▸ **WORK ITEM**
Where the records below show a line containing "a short trajectory**", start copying; end with the line containing "Level of theory: Ansatz, DFT", and copy it too.

______________________________
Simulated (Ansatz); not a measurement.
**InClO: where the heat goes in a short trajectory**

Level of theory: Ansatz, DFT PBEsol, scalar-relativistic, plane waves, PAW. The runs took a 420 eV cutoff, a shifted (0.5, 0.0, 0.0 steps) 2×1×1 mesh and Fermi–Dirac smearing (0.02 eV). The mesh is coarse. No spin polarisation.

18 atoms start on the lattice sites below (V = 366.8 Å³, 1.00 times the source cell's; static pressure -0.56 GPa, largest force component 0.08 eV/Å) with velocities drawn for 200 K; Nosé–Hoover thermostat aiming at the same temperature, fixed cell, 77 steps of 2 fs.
______________________________

▸ **RESPONSE**
**InClO: where the heat goes in a short trajectory**

Level of theory: Ansatz, DFT PBEsol, scalar-relativistic, plane waves, PAW. The runs took a 420 eV cutoff, a shifted (0.5, 0.0, 0.0 steps) 2×1×1 mesh and Fermi–Dirac smearing (0.02 eV). The mesh is coarse. No spin polarisation.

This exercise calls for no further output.